Would you write out the whole listing below exactly as given?

○ ○ ○ ○

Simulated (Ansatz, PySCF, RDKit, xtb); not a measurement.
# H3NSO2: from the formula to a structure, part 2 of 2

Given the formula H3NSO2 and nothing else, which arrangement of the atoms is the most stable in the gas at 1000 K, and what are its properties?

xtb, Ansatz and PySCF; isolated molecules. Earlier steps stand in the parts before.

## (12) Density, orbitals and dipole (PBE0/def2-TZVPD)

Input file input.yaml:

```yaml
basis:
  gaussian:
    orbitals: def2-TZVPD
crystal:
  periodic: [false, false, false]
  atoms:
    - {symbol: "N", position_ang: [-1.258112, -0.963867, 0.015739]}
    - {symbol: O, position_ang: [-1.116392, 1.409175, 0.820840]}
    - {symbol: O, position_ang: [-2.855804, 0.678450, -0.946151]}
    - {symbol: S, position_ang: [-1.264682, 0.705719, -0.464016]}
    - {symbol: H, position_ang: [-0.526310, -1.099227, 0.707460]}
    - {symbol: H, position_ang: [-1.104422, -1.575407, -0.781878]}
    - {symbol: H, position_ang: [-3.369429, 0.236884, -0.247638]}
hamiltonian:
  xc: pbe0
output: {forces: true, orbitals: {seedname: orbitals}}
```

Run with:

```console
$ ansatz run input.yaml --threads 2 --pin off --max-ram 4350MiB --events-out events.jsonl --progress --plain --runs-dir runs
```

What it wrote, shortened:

○ ○ ○ ○

Expected answer:
Simulated (Ansatz, PySCF, RDKit, xtb); not a measurement.
# H3NSO2: from the formula to a structure, part 2 of 2

Given the formula H3NSO2 and nothing else, which arrangement of the atoms is the most stable in the gas at 1000 K, and what are its properties?

xtb, Ansatz and PySCF; isolated molecules. Earlier steps stand in the parts before.

## (12) Density, orbitals and dipole (PBE0/def2-TZVPD)

Input file input.yaml:

```yaml
basis:
  gaussian:
    orbitals: def2-TZVPD
crystal:
  periodic: [false, false, false]
  atoms:
    - {symbol: "N", position_ang: [-1.258112, -0.963867, 0.015739]}
    - {symbol: O, position_ang: [-1.116392, 1.409175, 0.820840]}
    - {symbol: O, position_ang: [-2.855804, 0.678450, -0.946151]}
    - {symbol: S, position_ang: [-1.264682, 0.705719, -0.464016]}
    - {symbol: H, position_ang: [-0.526310, -1.099227, 0.707460]}
    - {symbol: H, position_ang: [-1.104422, -1.575407, -0.781878]}
    - {symbol: H, position_ang: [-3.369429, 0.236884, -0.247638]}
hamiltonian:
  xc: pbe0
output: {forces: true, orbitals: {seedname: orbitals}}
```

Run with:

```console
$ ansatz run input.yaml --threads 2 --pin off --max-ram 4350MiB --events-out events.jsonl --progress --plain --runs-dir runs
```

What it wrote, shortened:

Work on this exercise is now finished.